The data:
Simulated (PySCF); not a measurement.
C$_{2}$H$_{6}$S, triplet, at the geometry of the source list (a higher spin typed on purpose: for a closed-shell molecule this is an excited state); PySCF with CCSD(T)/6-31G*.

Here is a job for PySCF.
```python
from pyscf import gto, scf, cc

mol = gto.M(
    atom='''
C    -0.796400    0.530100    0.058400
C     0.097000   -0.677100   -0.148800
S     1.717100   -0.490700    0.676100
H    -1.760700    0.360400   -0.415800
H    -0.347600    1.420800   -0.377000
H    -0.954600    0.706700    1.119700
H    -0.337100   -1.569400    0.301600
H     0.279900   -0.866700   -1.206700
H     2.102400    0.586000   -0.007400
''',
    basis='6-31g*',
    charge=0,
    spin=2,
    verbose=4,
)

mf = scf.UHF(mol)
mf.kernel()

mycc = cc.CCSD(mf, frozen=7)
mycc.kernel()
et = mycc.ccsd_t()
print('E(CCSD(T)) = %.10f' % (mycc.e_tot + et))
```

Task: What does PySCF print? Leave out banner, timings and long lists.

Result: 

Work item:
Return nothing but the lines from the top of the records above through the line that has "Task: What does". Keep each one exact.

Answer area:
Simulated (PySCF); not a measurement.
C$_{2}$H$_{6}$S, triplet, at the geometry of the source list (a higher spin typed on purpose: for a closed-shell molecule this is an excited state); PySCF with CCSD(T)/6-31G*.

Here is a job for PySCF.
```python
from pyscf import gto, scf, cc

mol = gto.M(
    atom='''
C    -0.796400    0.530100    0.058400
C     0.097000   -0.677100   -0.148800
S     1.717100   -0.490700    0.676100
H    -1.760700    0.360400   -0.415800
H    -0.347600    1.420800   -0.377000
H    -0.954600    0.706700    1.119700
H    -0.337100   -1.569400    0.301600
H     0.279900   -0.866700   -1.206700
H     2.102400    0.586000   -0.007400
''',
    basis='6-31g*',
    charge=0,
    spin=2,
    verbose=4,
)

mf = scf.UHF(mol)
mf.kernel()

mycc = cc.CCSD(mf, frozen=7)
mycc.kernel()
et = mycc.ccsd_t()
print('E(CCSD(T)) = %.10f' % (mycc.e_tot + et))
```

Task: What does PySCF print? Leave out banner, timings and long lists.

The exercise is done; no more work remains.